= Work instruction =
From the entries below, output the line with "C₂H₇ClSi₂, SMILES Cl[SiH]1C[SiH2]C1, energies" and each following line up to and including the line with "With Ansatz 0.2.0 through its Python package.", exactly as written.

START Given entries
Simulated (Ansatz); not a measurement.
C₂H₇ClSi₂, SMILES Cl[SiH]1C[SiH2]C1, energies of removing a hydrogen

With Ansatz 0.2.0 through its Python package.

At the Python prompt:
END Given entries

= Answer space =
C₂H₇ClSi₂, SMILES Cl[SiH]1C[SiH2]C1, energies of removing a hydrogen

With Ansatz 0.2.0 through its Python package.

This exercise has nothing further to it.